**DATA PROVIDED:**

^^^^^^^^^^^^^^^^

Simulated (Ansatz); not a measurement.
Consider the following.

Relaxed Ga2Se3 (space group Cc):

^^^^^^^^^^^^^^^^

**WORK REQUEST:** Output every line above without altering anything.

**WRITTEN SOLUTION:**
Simulated (Ansatz); not a measurement.
Consider the following.

Relaxed Ga2Se3 (space group Cc):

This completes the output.